Task item: In your reply, write out the records exactly, each line intact.

====== Supplied information ======
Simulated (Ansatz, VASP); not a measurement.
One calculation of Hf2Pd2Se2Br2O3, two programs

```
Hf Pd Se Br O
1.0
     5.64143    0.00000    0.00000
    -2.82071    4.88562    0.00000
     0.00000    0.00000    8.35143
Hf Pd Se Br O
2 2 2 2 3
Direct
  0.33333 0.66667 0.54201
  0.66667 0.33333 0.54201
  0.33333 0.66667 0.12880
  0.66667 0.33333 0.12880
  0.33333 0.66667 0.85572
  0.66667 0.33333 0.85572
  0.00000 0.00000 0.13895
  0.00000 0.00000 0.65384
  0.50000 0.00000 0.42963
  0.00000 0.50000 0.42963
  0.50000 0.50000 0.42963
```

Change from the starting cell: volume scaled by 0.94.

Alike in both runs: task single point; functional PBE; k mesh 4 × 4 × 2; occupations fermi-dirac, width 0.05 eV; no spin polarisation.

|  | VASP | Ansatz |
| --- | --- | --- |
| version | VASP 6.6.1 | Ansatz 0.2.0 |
======

Response:
Simulated (Ansatz, VASP); not a measurement.
One calculation of Hf2Pd2Se2Br2O3, two programs

```
Hf Pd Se Br O
1.0
     5.64143    0.00000    0.00000
    -2.82071    4.88562    0.00000
     0.00000    0.00000    8.35143
Hf Pd Se Br O
2 2 2 2 3
Direct
  0.33333 0.66667 0.54201
  0.66667 0.33333 0.54201
  0.33333 0.66667 0.12880
  0.66667 0.33333 0.12880
  0.33333 0.66667 0.85572
  0.66667 0.33333 0.85572
  0.00000 0.00000 0.13895
  0.00000 0.00000 0.65384
  0.50000 0.00000 0.42963
  0.00000 0.50000 0.42963
  0.50000 0.50000 0.42963
```

Change from the starting cell: volume scaled by 0.94.

Alike in both runs: task single point; functional PBE; k mesh 4 × 4 × 2; occupations fermi-dirac, width 0.05 eV; no spin polarisation.

|  | VASP | Ansatz |
| --- | --- | --- |
| version | VASP 6.6.1 | Ansatz 0.2.0 |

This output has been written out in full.